[Information given]
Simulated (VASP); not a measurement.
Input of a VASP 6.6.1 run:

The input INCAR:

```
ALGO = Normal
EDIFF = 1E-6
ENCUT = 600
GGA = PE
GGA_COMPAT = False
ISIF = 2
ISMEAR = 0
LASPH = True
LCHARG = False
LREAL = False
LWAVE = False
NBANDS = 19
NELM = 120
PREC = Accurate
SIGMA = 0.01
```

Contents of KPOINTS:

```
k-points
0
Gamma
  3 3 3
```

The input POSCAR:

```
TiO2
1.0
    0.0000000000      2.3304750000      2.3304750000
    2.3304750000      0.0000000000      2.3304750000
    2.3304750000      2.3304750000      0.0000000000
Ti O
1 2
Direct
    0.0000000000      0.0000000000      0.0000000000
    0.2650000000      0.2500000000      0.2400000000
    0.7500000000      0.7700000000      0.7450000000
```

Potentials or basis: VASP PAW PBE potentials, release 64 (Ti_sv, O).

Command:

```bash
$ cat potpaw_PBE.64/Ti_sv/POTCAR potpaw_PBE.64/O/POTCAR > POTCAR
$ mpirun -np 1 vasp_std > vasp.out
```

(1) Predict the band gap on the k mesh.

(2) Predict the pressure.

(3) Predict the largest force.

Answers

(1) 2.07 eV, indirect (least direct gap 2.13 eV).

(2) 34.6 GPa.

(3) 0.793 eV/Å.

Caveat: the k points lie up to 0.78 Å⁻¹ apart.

[Work request] Please repeat word for word the lines above that run from the beginning through the line containing "(3) 0.793 eV/Å.", keeping both the first and that last line.

[Exercise output]
Simulated (VASP); not a measurement.
Input of a VASP 6.6.1 run:

The input INCAR:

```
ALGO = Normal
EDIFF = 1E-6
ENCUT = 600
GGA = PE
GGA_COMPAT = False
ISIF = 2
ISMEAR = 0
LASPH = True
LCHARG = False
LREAL = False
LWAVE = False
NBANDS = 19
NELM = 120
PREC = Accurate
SIGMA = 0.01
```

Contents of KPOINTS:

```
k-points
0
Gamma
  3 3 3
```

The input POSCAR:

```
TiO2
1.0
    0.0000000000      2.3304750000      2.3304750000
    2.3304750000      0.0000000000      2.3304750000
    2.3304750000      2.3304750000      0.0000000000
Ti O
1 2
Direct
    0.0000000000      0.0000000000      0.0000000000
    0.2650000000      0.2500000000      0.2400000000
    0.7500000000      0.7700000000      0.7450000000
```

Potentials or basis: VASP PAW PBE potentials, release 64 (Ti_sv, O).

Command:

```bash
$ cat potpaw_PBE.64/Ti_sv/POTCAR potpaw_PBE.64/O/POTCAR > POTCAR
$ mpirun -np 1 vasp_std > vasp.out
```

(1) Predict the band gap on the k mesh.

(2) Predict the pressure.

(3) Predict the largest force.

Answers

(1) 2.07 eV, indirect (least direct gap 2.13 eV).

(2) 34.6 GPa.

(3) 0.793 eV/Å.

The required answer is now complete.